DATASET EXCERPTS:
—————

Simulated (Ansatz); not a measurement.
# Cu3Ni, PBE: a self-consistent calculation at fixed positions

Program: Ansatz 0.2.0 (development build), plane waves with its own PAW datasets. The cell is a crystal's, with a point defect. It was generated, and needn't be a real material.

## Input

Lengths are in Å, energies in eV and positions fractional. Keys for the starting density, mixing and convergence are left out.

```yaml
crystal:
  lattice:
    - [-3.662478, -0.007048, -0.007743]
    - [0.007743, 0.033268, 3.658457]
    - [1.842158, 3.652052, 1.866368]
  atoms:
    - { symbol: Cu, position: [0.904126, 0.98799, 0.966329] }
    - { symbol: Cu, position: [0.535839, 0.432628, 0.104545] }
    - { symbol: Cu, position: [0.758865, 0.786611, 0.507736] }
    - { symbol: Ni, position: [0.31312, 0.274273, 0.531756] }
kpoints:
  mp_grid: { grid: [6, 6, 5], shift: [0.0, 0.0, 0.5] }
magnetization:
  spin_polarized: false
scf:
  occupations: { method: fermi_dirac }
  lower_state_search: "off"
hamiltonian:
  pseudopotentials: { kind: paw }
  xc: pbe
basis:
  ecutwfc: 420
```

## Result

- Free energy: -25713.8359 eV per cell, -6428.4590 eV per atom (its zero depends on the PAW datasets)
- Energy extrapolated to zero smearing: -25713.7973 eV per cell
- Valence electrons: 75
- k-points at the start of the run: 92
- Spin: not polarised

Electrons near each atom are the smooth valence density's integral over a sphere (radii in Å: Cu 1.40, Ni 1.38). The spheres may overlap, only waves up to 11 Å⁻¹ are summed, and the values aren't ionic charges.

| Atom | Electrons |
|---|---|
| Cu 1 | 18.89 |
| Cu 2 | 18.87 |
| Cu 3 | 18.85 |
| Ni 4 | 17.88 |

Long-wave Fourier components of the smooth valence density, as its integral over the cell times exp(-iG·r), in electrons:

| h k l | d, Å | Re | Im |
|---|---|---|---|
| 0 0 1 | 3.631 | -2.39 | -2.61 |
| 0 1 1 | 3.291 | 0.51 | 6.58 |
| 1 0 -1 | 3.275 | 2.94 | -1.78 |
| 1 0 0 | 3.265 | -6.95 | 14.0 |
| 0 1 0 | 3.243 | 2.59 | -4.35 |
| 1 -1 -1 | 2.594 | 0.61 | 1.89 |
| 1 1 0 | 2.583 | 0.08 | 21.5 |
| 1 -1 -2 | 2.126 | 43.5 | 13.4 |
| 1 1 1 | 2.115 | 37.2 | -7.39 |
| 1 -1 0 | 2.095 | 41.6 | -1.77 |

—————

Your task is to repeat the records exactly. Begin at their first line and stop after the line containing "- Free energy: -25713.8359".

EXPECTED ANSWER:
Simulated (Ansatz); not a measurement.
# Cu3Ni, PBE: a self-consistent calculation at fixed positions

Program: Ansatz 0.2.0 (development build), plane waves with its own PAW datasets. The cell is a crystal's, with a point defect. It was generated, and needn't be a real material.

## Input

Lengths are in Å, energies in eV and positions fractional. Keys for the starting density, mixing and convergence are left out.

```yaml
crystal:
  lattice:
    - [-3.662478, -0.007048, -0.007743]
    - [0.007743, 0.033268, 3.658457]
    - [1.842158, 3.652052, 1.866368]
  atoms:
    - { symbol: Cu, position: [0.904126, 0.98799, 0.966329] }
    - { symbol: Cu, position: [0.535839, 0.432628, 0.104545] }
    - { symbol: Cu, position: [0.758865, 0.786611, 0.507736] }
    - { symbol: Ni, position: [0.31312, 0.274273, 0.531756] }
kpoints:
  mp_grid: { grid: [6, 6, 5], shift: [0.0, 0.0, 0.5] }
magnetization:
  spin_polarized: false
scf:
  occupations: { method: fermi_dirac }
  lower_state_search: "off"
hamiltonian:
  pseudopotentials: { kind: paw }
  xc: pbe
basis:
  ecutwfc: 420
```

## Result

- Free energy: -25713.8359 eV per cell, -6428.4590 eV per atom (its zero depends on the PAW datasets)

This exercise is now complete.